● **Data under study**
+--

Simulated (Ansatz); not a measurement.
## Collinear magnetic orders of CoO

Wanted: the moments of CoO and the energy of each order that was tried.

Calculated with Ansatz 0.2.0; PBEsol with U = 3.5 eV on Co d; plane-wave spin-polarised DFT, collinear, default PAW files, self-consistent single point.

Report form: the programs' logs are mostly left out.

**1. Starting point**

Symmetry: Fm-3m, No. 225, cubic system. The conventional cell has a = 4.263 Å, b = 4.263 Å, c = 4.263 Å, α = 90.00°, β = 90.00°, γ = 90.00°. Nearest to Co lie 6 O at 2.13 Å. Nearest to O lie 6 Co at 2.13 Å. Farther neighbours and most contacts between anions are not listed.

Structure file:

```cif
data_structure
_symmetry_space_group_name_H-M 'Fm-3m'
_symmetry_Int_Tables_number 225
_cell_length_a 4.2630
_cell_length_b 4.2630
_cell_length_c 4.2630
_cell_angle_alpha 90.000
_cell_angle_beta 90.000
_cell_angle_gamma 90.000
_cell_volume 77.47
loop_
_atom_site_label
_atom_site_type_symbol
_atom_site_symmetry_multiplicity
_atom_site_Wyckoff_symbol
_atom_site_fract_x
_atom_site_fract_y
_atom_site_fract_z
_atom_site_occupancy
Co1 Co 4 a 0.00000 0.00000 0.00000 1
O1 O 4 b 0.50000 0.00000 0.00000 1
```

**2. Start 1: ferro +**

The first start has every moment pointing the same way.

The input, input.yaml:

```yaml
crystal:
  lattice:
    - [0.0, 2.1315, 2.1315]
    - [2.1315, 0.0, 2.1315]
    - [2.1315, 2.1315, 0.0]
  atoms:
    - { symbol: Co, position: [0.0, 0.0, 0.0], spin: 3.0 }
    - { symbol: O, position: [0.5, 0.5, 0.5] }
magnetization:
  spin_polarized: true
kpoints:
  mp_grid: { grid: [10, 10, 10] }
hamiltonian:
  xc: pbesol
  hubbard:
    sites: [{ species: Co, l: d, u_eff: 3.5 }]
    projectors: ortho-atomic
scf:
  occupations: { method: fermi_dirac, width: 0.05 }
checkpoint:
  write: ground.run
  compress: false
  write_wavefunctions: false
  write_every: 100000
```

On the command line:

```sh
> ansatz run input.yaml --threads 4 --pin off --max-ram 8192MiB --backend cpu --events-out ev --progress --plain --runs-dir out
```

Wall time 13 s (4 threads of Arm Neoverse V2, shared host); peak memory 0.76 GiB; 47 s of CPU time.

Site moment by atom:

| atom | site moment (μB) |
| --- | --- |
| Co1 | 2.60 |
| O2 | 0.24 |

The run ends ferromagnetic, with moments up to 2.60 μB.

+--

● **Activity**
Give back, unchanged, the run of lines in the listing above that begins at the line containing "## Collinear magnetic orders of CoO" and ends at the line containing "Calculated with Ansatz", both included.

● **Task output**
## Collinear magnetic orders of CoO

Wanted: the moments of CoO and the energy of each order that was tried.

Calculated with Ansatz 0.2.0; PBEsol with U = 3.5 eV on Co d; plane-wave spin-polarised DFT, collinear, default PAW files, self-consistent single point.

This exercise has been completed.